* **Brief**
Here the job is to return only the lines of the material, exactly, from the first one to the line with "shells in valence.".

══ Information provided

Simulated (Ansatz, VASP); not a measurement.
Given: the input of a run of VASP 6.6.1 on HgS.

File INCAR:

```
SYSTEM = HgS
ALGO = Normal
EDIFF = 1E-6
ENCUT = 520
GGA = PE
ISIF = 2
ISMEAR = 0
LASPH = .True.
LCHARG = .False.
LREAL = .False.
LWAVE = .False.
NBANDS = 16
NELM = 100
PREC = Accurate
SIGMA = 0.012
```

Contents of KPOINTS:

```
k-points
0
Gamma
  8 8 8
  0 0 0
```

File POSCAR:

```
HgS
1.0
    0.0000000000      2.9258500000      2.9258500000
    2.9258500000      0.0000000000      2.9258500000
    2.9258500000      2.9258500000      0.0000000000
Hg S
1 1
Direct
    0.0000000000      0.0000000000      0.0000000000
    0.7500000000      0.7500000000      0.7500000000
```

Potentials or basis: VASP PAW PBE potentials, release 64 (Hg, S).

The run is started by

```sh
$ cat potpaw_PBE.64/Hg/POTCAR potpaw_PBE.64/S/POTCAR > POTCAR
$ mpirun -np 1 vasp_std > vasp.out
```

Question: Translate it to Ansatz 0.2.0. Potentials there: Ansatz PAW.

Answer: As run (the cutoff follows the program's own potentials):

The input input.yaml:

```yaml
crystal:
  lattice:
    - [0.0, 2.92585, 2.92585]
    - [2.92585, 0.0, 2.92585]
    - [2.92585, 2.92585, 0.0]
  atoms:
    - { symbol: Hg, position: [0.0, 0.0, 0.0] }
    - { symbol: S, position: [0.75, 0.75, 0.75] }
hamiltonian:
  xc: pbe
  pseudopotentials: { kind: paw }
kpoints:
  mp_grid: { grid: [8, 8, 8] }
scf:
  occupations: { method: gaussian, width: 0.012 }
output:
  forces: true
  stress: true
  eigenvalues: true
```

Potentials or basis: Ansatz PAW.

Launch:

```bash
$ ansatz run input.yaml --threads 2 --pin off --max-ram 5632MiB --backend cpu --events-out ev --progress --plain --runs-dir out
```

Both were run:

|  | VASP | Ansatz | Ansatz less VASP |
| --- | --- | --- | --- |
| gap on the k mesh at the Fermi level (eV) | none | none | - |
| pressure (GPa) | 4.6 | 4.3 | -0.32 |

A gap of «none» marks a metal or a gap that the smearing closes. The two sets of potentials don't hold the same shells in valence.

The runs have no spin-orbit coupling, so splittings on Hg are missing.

════

* **Written response**
Simulated (Ansatz, VASP); not a measurement.
Given: the input of a run of VASP 6.6.1 on HgS.

File INCAR:

```
SYSTEM = HgS
ALGO = Normal
EDIFF = 1E-6
ENCUT = 520
GGA = PE
ISIF = 2
ISMEAR = 0
LASPH = .True.
LCHARG = .False.
LREAL = .False.
LWAVE = .False.
NBANDS = 16
NELM = 100
PREC = Accurate
SIGMA = 0.012
```

Contents of KPOINTS:

```
k-points
0
Gamma
  8 8 8
  0 0 0
```

File POSCAR:

```
HgS
1.0
    0.0000000000      2.9258500000      2.9258500000
    2.9258500000      0.0000000000      2.9258500000
    2.9258500000      2.9258500000      0.0000000000
Hg S
1 1
Direct
    0.0000000000      0.0000000000      0.0000000000
    0.7500000000      0.7500000000      0.7500000000
```

Potentials or basis: VASP PAW PBE potentials, release 64 (Hg, S).

The run is started by

```sh
$ cat potpaw_PBE.64/Hg/POTCAR potpaw_PBE.64/S/POTCAR > POTCAR
$ mpirun -np 1 vasp_std > vasp.out
```

Question: Translate it to Ansatz 0.2.0. Potentials there: Ansatz PAW.

Answer: As run (the cutoff follows the program's own potentials):

The input input.yaml:

```yaml
crystal:
  lattice:
    - [0.0, 2.92585, 2.92585]
    - [2.92585, 0.0, 2.92585]
    - [2.92585, 2.92585, 0.0]
  atoms:
    - { symbol: Hg, position: [0.0, 0.0, 0.0] }
    - { symbol: S, position: [0.75, 0.75, 0.75] }
hamiltonian:
  xc: pbe
  pseudopotentials: { kind: paw }
kpoints:
  mp_grid: { grid: [8, 8, 8] }
scf:
  occupations: { method: gaussian, width: 0.012 }
output:
  forces: true
  stress: true
  eigenvalues: true
```

Potentials or basis: Ansatz PAW.

Launch:

```bash
$ ansatz run input.yaml --threads 2 --pin off --max-ram 5632MiB --backend cpu --events-out ev --progress --plain --runs-dir out
```

Both were run:

|  | VASP | Ansatz | Ansatz less VASP |
| --- | --- | --- | --- |
| gap on the k mesh at the Fermi level (eV) | none | none | - |
| pressure (GPa) | 4.6 | 4.3 | -0.32 |

A gap of «none» marks a metal or a gap that the smearing closes. The two sets of potentials don't hold the same shells in valence.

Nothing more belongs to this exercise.